───── Input data

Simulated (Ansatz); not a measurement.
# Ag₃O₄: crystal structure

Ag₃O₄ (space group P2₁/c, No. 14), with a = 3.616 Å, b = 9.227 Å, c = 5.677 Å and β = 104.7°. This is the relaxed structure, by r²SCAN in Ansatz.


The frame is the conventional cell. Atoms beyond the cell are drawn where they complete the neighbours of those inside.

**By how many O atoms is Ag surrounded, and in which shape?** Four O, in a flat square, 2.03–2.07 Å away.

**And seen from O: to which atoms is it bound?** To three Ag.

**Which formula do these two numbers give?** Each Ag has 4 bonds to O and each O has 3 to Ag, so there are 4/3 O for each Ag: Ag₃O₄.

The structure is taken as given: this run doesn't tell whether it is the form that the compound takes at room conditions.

──────────

Task item> Output all of the data in full, exactly as given.

Result>
Simulated (Ansatz); not a measurement.
# Ag₃O₄: crystal structure

Ag₃O₄ (space group P2₁/c, No. 14), with a = 3.616 Å, b = 9.227 Å, c = 5.677 Å and β = 104.7°. This is the relaxed structure, by r²SCAN in Ansatz.


The frame is the conventional cell. Atoms beyond the cell are drawn where they complete the neighbours of those inside.

**By how many O atoms is Ag surrounded, and in which shape?** Four O, in a flat square, 2.03–2.07 Å away.

**And seen from O: to which atoms is it bound?** To three Ag.

**Which formula do these two numbers give?** Each Ag has 4 bonds to O and each O has 3 to Ag, so there are 4/3 O for each Ag: Ag₃O₄.

The structure is taken as given: this run doesn't tell whether it is the form that the compound takes at room conditions.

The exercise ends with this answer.